• Assignment: Return all of the lines below exactly as they are.

• Source material:
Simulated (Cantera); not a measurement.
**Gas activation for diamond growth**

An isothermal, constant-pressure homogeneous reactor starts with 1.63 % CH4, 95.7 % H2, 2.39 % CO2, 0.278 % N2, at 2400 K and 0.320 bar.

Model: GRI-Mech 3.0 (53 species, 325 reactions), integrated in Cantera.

• Solution:
Simulated (Cantera); not a measurement.
**Gas activation for diamond growth**

An isothermal, constant-pressure homogeneous reactor starts with 1.63 % CH4, 95.7 % H2, 2.39 % CO2, 0.278 % N2, at 2400 K and 0.320 bar.

Model: GRI-Mech 3.0 (53 species, 325 reactions), integrated in Cantera.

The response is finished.